*** Given records

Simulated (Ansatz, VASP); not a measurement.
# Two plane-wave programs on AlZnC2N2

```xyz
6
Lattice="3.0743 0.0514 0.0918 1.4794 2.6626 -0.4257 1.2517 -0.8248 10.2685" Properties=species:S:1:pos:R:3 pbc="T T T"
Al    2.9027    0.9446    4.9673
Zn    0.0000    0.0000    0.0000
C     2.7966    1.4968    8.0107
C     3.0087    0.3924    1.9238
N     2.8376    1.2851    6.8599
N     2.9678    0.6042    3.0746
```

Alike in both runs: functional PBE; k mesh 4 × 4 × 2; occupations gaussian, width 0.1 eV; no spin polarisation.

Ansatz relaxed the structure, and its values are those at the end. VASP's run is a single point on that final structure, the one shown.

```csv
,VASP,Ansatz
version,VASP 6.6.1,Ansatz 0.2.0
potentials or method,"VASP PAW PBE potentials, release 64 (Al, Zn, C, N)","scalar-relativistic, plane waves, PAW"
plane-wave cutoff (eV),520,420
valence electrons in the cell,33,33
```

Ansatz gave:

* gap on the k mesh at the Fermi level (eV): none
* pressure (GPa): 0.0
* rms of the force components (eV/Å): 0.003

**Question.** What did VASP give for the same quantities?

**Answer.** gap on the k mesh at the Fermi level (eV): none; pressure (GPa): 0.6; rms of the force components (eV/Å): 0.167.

******

Starting with the first line above and ending with the line that holds "components (eV/Å): 0.003", restate each line word for word and add nothing else.

• _Answer area_:
Simulated (Ansatz, VASP); not a measurement.
# Two plane-wave programs on AlZnC2N2

```xyz
6
Lattice="3.0743 0.0514 0.0918 1.4794 2.6626 -0.4257 1.2517 -0.8248 10.2685" Properties=species:S:1:pos:R:3 pbc="T T T"
Al    2.9027    0.9446    4.9673
Zn    0.0000    0.0000    0.0000
C     2.7966    1.4968    8.0107
C     3.0087    0.3924    1.9238
N     2.8376    1.2851    6.8599
N     2.9678    0.6042    3.0746
```

Alike in both runs: functional PBE; k mesh 4 × 4 × 2; occupations gaussian, width 0.1 eV; no spin polarisation.

Ansatz relaxed the structure, and its values are those at the end. VASP's run is a single point on that final structure, the one shown.

```csv
,VASP,Ansatz
version,VASP 6.6.1,Ansatz 0.2.0
potentials or method,"VASP PAW PBE potentials, release 64 (Al, Zn, C, N)","scalar-relativistic, plane waves, PAW"
plane-wave cutoff (eV),520,420
valence electrons in the cell,33,33
```

Ansatz gave:

* gap on the k mesh at the Fermi level (eV): none
* pressure (GPa): 0.0
* rms of the force components (eV/Å): 0.003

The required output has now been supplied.